ASSIGNED TASK - Whatever appears in the data below, copy it exactly.

┄┄┄┄┄┄

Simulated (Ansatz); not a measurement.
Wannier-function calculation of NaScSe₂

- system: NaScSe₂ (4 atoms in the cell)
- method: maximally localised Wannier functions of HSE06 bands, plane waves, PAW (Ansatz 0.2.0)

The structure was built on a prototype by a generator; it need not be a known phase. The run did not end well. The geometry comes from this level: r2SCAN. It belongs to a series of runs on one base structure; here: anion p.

┄┄┄┄┄┄

ANSWER SPACE -
Simulated (Ansatz); not a measurement.
Wannier-function calculation of NaScSe₂

- system: NaScSe₂ (4 atoms in the cell)
- method: maximally localised Wannier functions of HSE06 bands, plane waves, PAW (Ansatz 0.2.0)

The structure was built on a prototype by a generator; it need not be a known phase. The run did not end well. The geometry comes from this level: r2SCAN. It belongs to a series of runs on one base structure; here: anion p.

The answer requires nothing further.